=====

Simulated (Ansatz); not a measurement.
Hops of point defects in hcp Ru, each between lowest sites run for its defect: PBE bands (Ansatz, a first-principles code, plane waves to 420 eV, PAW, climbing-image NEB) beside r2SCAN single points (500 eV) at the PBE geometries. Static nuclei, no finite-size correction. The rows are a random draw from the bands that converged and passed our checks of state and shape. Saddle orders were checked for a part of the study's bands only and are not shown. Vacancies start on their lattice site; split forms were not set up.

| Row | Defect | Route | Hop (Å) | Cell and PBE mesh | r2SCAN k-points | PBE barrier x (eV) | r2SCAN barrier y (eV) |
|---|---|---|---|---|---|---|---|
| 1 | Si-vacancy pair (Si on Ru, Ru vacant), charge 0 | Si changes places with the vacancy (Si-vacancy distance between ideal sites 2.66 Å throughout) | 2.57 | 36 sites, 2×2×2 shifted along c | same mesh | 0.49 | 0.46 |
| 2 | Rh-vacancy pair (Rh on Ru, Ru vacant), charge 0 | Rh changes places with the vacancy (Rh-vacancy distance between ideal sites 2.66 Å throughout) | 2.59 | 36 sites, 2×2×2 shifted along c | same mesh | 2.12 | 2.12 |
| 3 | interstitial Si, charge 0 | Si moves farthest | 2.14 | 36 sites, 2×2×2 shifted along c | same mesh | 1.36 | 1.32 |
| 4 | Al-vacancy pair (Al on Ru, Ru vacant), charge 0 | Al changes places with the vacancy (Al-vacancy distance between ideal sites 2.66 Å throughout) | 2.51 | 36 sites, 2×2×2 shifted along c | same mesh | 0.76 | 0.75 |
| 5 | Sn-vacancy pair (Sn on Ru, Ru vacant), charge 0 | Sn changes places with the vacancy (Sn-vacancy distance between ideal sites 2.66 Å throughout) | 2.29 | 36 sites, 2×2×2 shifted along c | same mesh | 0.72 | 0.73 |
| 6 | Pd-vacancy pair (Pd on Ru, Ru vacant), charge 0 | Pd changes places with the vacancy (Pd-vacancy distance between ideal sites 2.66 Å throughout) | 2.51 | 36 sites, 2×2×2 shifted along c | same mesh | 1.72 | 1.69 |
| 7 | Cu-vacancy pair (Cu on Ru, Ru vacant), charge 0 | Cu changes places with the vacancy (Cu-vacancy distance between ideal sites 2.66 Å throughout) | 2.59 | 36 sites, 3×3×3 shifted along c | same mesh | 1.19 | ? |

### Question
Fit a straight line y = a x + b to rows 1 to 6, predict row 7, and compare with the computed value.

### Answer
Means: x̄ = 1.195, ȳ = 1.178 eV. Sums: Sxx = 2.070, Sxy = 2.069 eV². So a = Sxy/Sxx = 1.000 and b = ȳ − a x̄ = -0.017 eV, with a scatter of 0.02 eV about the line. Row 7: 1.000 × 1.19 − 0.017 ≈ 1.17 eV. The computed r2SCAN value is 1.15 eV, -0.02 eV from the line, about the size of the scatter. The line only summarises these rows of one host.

=====

## WORK INSTRUCTION
Take the lines from the top of the data through the one that contains "0.72 | 0.73 |" and copy them exactly, leaving out every line after it.

## ANSWER AREA
Simulated (Ansatz); not a measurement.
Hops of point defects in hcp Ru, each between lowest sites run for its defect: PBE bands (Ansatz, a first-principles code, plane waves to 420 eV, PAW, climbing-image NEB) beside r2SCAN single points (500 eV) at the PBE geometries. Static nuclei, no finite-size correction. The rows are a random draw from the bands that converged and passed our checks of state and shape. Saddle orders were checked for a part of the study's bands only and are not shown. Vacancies start on their lattice site; split forms were not set up.

| Row | Defect | Route | Hop (Å) | Cell and PBE mesh | r2SCAN k-points | PBE barrier x (eV) | r2SCAN barrier y (eV) |
|---|---|---|---|---|---|---|---|
| 1 | Si-vacancy pair (Si on Ru, Ru vacant), charge 0 | Si changes places with the vacancy (Si-vacancy distance between ideal sites 2.66 Å throughout) | 2.57 | 36 sites, 2×2×2 shifted along c | same mesh | 0.49 | 0.46 |
| 2 | Rh-vacancy pair (Rh on Ru, Ru vacant), charge 0 | Rh changes places with the vacancy (Rh-vacancy distance between ideal sites 2.66 Å throughout) | 2.59 | 36 sites, 2×2×2 shifted along c | same mesh | 2.12 | 2.12 |
| 3 | interstitial Si, charge 0 | Si moves farthest | 2.14 | 36 sites, 2×2×2 shifted along c | same mesh | 1.36 | 1.32 |
| 4 | Al-vacancy pair (Al on Ru, Ru vacant), charge 0 | Al changes places with the vacancy (Al-vacancy distance between ideal sites 2.66 Å throughout) | 2.51 | 36 sites, 2×2×2 shifted along c | same mesh | 0.76 | 0.75 |
| 5 | Sn-vacancy pair (Sn on Ru, Ru vacant), charge 0 | Sn changes places with the vacancy (Sn-vacancy distance between ideal sites 2.66 Å throughout) | 2.29 | 36 sites, 2×2×2 shifted along c | same mesh | 0.72 | 0.73 |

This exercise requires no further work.